(Data for analysis Opens)

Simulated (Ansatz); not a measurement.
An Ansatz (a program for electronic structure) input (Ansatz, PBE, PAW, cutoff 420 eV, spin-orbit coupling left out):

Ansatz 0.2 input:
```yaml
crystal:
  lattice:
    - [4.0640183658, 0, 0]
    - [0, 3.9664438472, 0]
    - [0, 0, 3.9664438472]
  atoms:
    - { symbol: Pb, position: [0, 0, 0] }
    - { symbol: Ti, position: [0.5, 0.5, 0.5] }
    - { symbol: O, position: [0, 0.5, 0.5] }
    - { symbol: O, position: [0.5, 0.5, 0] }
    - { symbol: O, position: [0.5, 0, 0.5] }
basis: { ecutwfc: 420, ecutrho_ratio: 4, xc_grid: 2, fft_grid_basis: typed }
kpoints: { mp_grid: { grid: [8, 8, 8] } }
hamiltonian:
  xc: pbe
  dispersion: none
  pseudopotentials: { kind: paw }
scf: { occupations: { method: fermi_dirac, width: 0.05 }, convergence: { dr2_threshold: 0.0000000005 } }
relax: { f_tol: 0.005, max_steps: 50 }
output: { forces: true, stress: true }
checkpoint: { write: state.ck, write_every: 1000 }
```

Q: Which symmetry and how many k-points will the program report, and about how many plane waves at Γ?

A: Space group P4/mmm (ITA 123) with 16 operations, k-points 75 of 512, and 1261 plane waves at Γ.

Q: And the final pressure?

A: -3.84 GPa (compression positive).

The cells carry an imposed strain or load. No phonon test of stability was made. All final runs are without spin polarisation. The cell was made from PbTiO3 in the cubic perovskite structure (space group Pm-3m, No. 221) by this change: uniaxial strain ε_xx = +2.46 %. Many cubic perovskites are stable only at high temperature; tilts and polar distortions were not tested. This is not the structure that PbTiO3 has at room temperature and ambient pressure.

(Data for analysis Closes)

* [Exercise]:
Exactly as written, reproduce the lines of the data above from the first line through the line where "Q: Which symmetry" appears.

* [Answer section]:
Simulated (Ansatz); not a measurement.
An Ansatz (a program for electronic structure) input (Ansatz, PBE, PAW, cutoff 420 eV, spin-orbit coupling left out):

Ansatz 0.2 input:
```yaml
crystal:
  lattice:
    - [4.0640183658, 0, 0]
    - [0, 3.9664438472, 0]
    - [0, 0, 3.9664438472]
  atoms:
    - { symbol: Pb, position: [0, 0, 0] }
    - { symbol: Ti, position: [0.5, 0.5, 0.5] }
    - { symbol: O, position: [0, 0.5, 0.5] }
    - { symbol: O, position: [0.5, 0.5, 0] }
    - { symbol: O, position: [0.5, 0, 0.5] }
basis: { ecutwfc: 420, ecutrho_ratio: 4, xc_grid: 2, fft_grid_basis: typed }
kpoints: { mp_grid: { grid: [8, 8, 8] } }
hamiltonian:
  xc: pbe
  dispersion: none
  pseudopotentials: { kind: paw }
scf: { occupations: { method: fermi_dirac, width: 0.05 }, convergence: { dr2_threshold: 0.0000000005 } }
relax: { f_tol: 0.005, max_steps: 50 }
output: { forces: true, stress: true }
checkpoint: { write: state.ck, write_every: 1000 }
```

Q: Which symmetry and how many k-points will the program report, and about how many plane waves at Γ?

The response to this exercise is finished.